Data for review »
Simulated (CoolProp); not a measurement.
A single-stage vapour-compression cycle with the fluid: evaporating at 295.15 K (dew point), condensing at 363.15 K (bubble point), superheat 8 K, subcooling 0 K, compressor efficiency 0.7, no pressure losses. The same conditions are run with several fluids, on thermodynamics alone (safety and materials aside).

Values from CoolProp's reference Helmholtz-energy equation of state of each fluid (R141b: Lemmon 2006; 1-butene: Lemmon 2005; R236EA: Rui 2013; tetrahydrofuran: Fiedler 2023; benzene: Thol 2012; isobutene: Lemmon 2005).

Task item » Once you have read the entries, write them out again without altering a single character.

Written answer »
Simulated (CoolProp); not a measurement.
A single-stage vapour-compression cycle with the fluid: evaporating at 295.15 K (dew point), condensing at 363.15 K (bubble point), superheat 8 K, subcooling 0 K, compressor efficiency 0.7, no pressure losses. The same conditions are run with several fluids, on thermodynamics alone (safety and materials aside).

Values from CoolProp's reference Helmholtz-energy equation of state of each fluid (R141b: Lemmon 2006; 1-butene: Lemmon 2005; R236EA: Rui 2013; tetrahydrofuran: Fiedler 2023; benzene: Thol 2012; isobutene: Lemmon 2005).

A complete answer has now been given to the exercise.